**WORK ITEM:**
What is expected is a word-for-word copy of all the entries.

**DATA LISTING:**
# # #
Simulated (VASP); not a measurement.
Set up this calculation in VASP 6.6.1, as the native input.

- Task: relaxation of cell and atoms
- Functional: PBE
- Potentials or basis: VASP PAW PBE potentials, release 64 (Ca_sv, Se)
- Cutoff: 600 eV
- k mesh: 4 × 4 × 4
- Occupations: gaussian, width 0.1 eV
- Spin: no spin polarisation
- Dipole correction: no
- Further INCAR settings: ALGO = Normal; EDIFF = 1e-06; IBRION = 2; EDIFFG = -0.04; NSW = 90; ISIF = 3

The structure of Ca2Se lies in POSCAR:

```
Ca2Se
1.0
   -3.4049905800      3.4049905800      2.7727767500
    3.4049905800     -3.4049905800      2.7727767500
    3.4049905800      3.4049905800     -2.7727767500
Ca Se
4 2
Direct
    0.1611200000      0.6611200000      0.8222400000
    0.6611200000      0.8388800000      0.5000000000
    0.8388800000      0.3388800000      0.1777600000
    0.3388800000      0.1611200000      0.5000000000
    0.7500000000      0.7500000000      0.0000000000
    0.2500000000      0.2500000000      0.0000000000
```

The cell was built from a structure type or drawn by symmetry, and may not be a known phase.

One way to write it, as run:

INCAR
# # #

**ANSWER AREA:**
Simulated (VASP); not a measurement.
Set up this calculation in VASP 6.6.1, as the native input.

- Task: relaxation of cell and atoms
- Functional: PBE
- Potentials or basis: VASP PAW PBE potentials, release 64 (Ca_sv, Se)
- Cutoff: 600 eV
- k mesh: 4 × 4 × 4
- Occupations: gaussian, width 0.1 eV
- Spin: no spin polarisation
- Dipole correction: no
- Further INCAR settings: ALGO = Normal; EDIFF = 1e-06; IBRION = 2; EDIFFG = -0.04; NSW = 90; ISIF = 3

The structure of Ca2Se lies in POSCAR:

```
Ca2Se
1.0
   -3.4049905800      3.4049905800      2.7727767500
    3.4049905800     -3.4049905800      2.7727767500
    3.4049905800      3.4049905800     -2.7727767500
Ca Se
4 2
Direct
    0.1611200000      0.6611200000      0.8222400000
    0.6611200000      0.8388800000      0.5000000000
    0.8388800000      0.3388800000      0.1777600000
    0.3388800000      0.1611200000      0.5000000000
    0.7500000000      0.7500000000      0.0000000000
    0.2500000000      0.2500000000      0.0000000000
```

The cell was built from a structure type or drawn by symmetry, and may not be a known phase.

One way to write it, as run:

INCAR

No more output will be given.